GIVEN DATA -
::::
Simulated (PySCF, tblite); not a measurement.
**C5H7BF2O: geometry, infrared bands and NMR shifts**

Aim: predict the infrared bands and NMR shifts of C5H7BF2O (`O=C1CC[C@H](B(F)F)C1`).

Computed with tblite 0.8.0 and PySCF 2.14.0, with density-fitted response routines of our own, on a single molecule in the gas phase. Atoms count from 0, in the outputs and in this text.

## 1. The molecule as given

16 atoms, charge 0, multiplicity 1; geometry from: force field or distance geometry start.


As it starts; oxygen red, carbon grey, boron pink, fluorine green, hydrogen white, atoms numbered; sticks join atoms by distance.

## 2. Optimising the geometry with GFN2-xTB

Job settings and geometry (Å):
::::

WORK INSTRUCTION -
Reproduce the lines of the records exactly, from the first one through the line that contains "## 2. Optimising the geometry with GFN2-xTB".

ANSWER AREA -
Simulated (PySCF, tblite); not a measurement.
**C5H7BF2O: geometry, infrared bands and NMR shifts**

Aim: predict the infrared bands and NMR shifts of C5H7BF2O (`O=C1CC[C@H](B(F)F)C1`).

Computed with tblite 0.8.0 and PySCF 2.14.0, with density-fitted response routines of our own, on a single molecule in the gas phase. Atoms count from 0, in the outputs and in this text.

## 1. The molecule as given

16 atoms, charge 0, multiplicity 1; geometry from: force field or distance geometry start.


As it starts; oxygen red, carbon grey, boron pink, fluorine green, hydrogen white, atoms numbered; sticks join atoms by distance.

## 2. Optimising the geometry with GFN2-xTB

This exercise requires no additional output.